**Activity**
Reproduce each line from the first in the data through the line that contains "Junctions of GaN" exactly; give nothing else.

##############################

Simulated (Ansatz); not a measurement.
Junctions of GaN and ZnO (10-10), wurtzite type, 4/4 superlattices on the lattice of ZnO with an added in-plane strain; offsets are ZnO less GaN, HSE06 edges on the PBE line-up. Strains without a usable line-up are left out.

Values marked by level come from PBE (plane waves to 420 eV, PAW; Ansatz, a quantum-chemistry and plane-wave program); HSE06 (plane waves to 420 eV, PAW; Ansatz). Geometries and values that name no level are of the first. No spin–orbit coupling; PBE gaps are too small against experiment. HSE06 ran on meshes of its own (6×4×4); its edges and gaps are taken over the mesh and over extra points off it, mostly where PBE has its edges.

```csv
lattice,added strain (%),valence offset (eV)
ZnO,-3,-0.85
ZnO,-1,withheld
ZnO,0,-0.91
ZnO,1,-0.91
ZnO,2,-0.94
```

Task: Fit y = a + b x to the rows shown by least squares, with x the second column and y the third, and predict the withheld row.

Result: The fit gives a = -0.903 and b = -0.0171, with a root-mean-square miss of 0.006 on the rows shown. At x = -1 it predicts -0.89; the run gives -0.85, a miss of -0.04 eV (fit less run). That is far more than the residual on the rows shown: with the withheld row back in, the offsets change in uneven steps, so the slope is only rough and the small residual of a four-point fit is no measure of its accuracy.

##############################

**Task result**
Simulated (Ansatz); not a measurement.
Junctions of GaN and ZnO (10-10), wurtzite type, 4/4 superlattices on the lattice of ZnO with an added in-plane strain; offsets are ZnO less GaN, HSE06 edges on the PBE line-up. Strains without a usable line-up are left out.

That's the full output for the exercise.